■ **DATASET EXCERPTS**
++++++++
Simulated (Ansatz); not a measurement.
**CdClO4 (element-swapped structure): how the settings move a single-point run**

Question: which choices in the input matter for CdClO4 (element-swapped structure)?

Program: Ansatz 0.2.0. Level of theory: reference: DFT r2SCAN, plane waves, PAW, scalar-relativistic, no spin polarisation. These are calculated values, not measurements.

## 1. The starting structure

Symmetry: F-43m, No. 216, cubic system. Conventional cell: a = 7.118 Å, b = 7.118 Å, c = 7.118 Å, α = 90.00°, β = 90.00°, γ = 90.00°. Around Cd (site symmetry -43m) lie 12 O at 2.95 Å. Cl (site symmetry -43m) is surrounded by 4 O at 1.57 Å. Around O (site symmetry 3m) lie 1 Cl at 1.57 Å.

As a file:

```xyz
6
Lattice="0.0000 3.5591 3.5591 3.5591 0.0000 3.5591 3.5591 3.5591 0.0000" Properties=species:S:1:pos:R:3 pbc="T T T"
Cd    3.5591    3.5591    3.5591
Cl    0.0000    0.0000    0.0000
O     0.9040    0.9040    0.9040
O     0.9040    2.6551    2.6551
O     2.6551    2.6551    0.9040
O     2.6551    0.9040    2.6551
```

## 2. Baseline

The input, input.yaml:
++++++++

Print the material once more, exactly as it appears.

■ **RESPONSE BOX**
Simulated (Ansatz); not a measurement.
**CdClO4 (element-swapped structure): how the settings move a single-point run**

Question: which choices in the input matter for CdClO4 (element-swapped structure)?

Program: Ansatz 0.2.0. Level of theory: reference: DFT r2SCAN, plane waves, PAW, scalar-relativistic, no spin polarisation. These are calculated values, not measurements.

## 1. The starting structure

Symmetry: F-43m, No. 216, cubic system. Conventional cell: a = 7.118 Å, b = 7.118 Å, c = 7.118 Å, α = 90.00°, β = 90.00°, γ = 90.00°. Around Cd (site symmetry -43m) lie 12 O at 2.95 Å. Cl (site symmetry -43m) is surrounded by 4 O at 1.57 Å. Around O (site symmetry 3m) lie 1 Cl at 1.57 Å.

As a file:

```xyz
6
Lattice="0.0000 3.5591 3.5591 3.5591 0.0000 3.5591 3.5591 3.5591 0.0000" Properties=species:S:1:pos:R:3 pbc="T T T"
Cd    3.5591    3.5591    3.5591
Cl    0.0000    0.0000    0.0000
O     0.9040    0.9040    0.9040
O     0.9040    2.6551    2.6551
O     2.6551    2.6551    0.9040
O     2.6551    0.9040    2.6551
```

## 2. Baseline

The input, input.yaml:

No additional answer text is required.